DATA Block Start

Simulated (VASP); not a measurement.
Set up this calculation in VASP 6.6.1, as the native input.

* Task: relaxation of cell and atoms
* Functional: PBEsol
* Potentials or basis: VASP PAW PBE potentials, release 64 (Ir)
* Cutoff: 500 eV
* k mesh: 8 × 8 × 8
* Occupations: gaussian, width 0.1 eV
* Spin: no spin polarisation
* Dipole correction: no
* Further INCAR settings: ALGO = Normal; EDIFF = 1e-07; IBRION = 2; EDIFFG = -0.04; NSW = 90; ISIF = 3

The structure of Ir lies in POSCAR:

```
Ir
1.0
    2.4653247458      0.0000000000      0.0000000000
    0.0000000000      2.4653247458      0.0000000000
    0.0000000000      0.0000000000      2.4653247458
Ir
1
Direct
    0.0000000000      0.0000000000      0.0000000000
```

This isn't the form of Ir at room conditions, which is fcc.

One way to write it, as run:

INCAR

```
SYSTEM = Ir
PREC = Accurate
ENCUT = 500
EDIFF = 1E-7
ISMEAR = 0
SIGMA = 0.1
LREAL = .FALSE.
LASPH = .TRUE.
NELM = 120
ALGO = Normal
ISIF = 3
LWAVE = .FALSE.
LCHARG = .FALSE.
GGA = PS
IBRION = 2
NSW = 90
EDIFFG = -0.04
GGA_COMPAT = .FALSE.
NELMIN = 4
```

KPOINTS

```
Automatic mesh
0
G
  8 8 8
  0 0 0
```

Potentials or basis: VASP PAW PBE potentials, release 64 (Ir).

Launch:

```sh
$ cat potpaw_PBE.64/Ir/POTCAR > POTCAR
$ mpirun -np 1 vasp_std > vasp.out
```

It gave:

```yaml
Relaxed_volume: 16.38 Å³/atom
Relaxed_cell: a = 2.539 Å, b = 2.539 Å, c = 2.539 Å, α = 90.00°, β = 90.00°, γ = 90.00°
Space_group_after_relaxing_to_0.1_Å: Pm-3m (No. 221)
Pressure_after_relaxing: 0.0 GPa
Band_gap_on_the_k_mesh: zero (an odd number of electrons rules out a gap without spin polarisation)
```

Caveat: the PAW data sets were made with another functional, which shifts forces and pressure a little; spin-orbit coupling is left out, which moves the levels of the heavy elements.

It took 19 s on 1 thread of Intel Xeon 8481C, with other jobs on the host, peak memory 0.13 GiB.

DATA Block End

=== EXERCISE ===
What do the lines above say from the one containing "Set up this" down to the one containing "Caveat: the PAW"? Return them exactly, both end lines included, and only them.

=== WRITTEN ANSWER ===
Set up this calculation in VASP 6.6.1, as the native input.

* Task: relaxation of cell and atoms
* Functional: PBEsol
* Potentials or basis: VASP PAW PBE potentials, release 64 (Ir)
* Cutoff: 500 eV
* k mesh: 8 × 8 × 8
* Occupations: gaussian, width 0.1 eV
* Spin: no spin polarisation
* Dipole correction: no
* Further INCAR settings: ALGO = Normal; EDIFF = 1e-07; IBRION = 2; EDIFFG = -0.04; NSW = 90; ISIF = 3

The structure of Ir lies in POSCAR:

```
Ir
1.0
    2.4653247458      0.0000000000      0.0000000000
    0.0000000000      2.4653247458      0.0000000000
    0.0000000000      0.0000000000      2.4653247458
Ir
1
Direct
    0.0000000000      0.0000000000      0.0000000000
```

This isn't the form of Ir at room conditions, which is fcc.

One way to write it, as run:

INCAR

```
SYSTEM = Ir
PREC = Accurate
ENCUT = 500
EDIFF = 1E-7
ISMEAR = 0
SIGMA = 0.1
LREAL = .FALSE.
LASPH = .TRUE.
NELM = 120
ALGO = Normal
ISIF = 3
LWAVE = .FALSE.
LCHARG = .FALSE.
GGA = PS
IBRION = 2
NSW = 90
EDIFFG = -0.04
GGA_COMPAT = .FALSE.
NELMIN = 4
```

KPOINTS

```
Automatic mesh
0
G
  8 8 8
  0 0 0
```

Potentials or basis: VASP PAW PBE potentials, release 64 (Ir).

Launch:

```sh
$ cat potpaw_PBE.64/Ir/POTCAR > POTCAR
$ mpirun -np 1 vasp_std > vasp.out
```

It gave:

```yaml
Relaxed_volume: 16.38 Å³/atom
Relaxed_cell: a = 2.539 Å, b = 2.539 Å, c = 2.539 Å, α = 90.00°, β = 90.00°, γ = 90.00°
Space_group_after_relaxing_to_0.1_Å: Pm-3m (No. 221)
Pressure_after_relaxing: 0.0 GPa
Band_gap_on_the_k_mesh: zero (an odd number of electrons rules out a gap without spin polarisation)
```

Caveat: the PAW data sets were made with another functional, which shifts forces and pressure a little; spin-orbit coupling is left out, which moves the levels of the heavy elements.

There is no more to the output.